### Activity
Only the opening lines of the listing, through the one with "Output of the", are to be retyped, each exactly as it stands.

# # # # #

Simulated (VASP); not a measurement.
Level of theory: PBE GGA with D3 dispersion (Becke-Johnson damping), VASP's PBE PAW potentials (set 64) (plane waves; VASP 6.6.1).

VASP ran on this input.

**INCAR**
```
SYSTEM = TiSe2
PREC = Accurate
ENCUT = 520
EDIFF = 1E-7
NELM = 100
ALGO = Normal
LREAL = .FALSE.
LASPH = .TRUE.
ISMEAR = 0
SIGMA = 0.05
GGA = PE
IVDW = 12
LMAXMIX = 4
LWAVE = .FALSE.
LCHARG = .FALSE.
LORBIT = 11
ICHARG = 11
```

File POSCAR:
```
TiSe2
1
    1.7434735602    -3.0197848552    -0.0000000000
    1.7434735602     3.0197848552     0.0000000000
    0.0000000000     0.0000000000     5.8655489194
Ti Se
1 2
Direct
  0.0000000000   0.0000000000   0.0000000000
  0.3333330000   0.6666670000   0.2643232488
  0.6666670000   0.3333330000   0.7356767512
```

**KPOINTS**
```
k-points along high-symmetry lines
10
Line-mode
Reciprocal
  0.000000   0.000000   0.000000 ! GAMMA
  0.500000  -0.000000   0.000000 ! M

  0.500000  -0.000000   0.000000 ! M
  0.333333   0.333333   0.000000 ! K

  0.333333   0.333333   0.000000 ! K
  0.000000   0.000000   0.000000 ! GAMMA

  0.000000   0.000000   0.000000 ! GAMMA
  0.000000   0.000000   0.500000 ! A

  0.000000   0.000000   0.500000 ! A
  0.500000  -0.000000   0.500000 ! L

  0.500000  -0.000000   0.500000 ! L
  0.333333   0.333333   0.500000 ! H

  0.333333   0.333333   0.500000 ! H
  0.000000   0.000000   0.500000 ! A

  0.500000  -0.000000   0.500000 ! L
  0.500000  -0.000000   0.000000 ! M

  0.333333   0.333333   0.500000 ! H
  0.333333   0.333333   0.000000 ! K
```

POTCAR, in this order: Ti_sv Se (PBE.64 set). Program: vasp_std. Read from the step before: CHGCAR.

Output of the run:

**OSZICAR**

# # # # #

### Your response
Simulated (VASP); not a measurement.
Level of theory: PBE GGA with D3 dispersion (Becke-Johnson damping), VASP's PBE PAW potentials (set 64) (plane waves; VASP 6.6.1).

VASP ran on this input.

**INCAR**
```
SYSTEM = TiSe2
PREC = Accurate
ENCUT = 520
EDIFF = 1E-7
NELM = 100
ALGO = Normal
LREAL = .FALSE.
LASPH = .TRUE.
ISMEAR = 0
SIGMA = 0.05
GGA = PE
IVDW = 12
LMAXMIX = 4
LWAVE = .FALSE.
LCHARG = .FALSE.
LORBIT = 11
ICHARG = 11
```

File POSCAR:
```
TiSe2
1
    1.7434735602    -3.0197848552    -0.0000000000
    1.7434735602     3.0197848552     0.0000000000
    0.0000000000     0.0000000000     5.8655489194
Ti Se
1 2
Direct
  0.0000000000   0.0000000000   0.0000000000
  0.3333330000   0.6666670000   0.2643232488
  0.6666670000   0.3333330000   0.7356767512
```

**KPOINTS**
```
k-points along high-symmetry lines
10
Line-mode
Reciprocal
  0.000000   0.000000   0.000000 ! GAMMA
  0.500000  -0.000000   0.000000 ! M

  0.500000  -0.000000   0.000000 ! M
  0.333333   0.333333   0.000000 ! K

  0.333333   0.333333   0.000000 ! K
  0.000000   0.000000   0.000000 ! GAMMA

  0.000000   0.000000   0.000000 ! GAMMA
  0.000000   0.000000   0.500000 ! A

  0.000000   0.000000   0.500000 ! A
  0.500000  -0.000000   0.500000 ! L

  0.500000  -0.000000   0.500000 ! L
  0.333333   0.333333   0.500000 ! H

  0.333333   0.333333   0.500000 ! H
  0.000000   0.000000   0.500000 ! A

  0.500000  -0.000000   0.500000 ! L
  0.500000  -0.000000   0.000000 ! M

  0.333333   0.333333   0.500000 ! H
  0.333333   0.333333   0.000000 ! K
```

POTCAR, in this order: Ti_sv Se (PBE.64 set). Program: vasp_std. Read from the step before: CHGCAR.

Output of the run:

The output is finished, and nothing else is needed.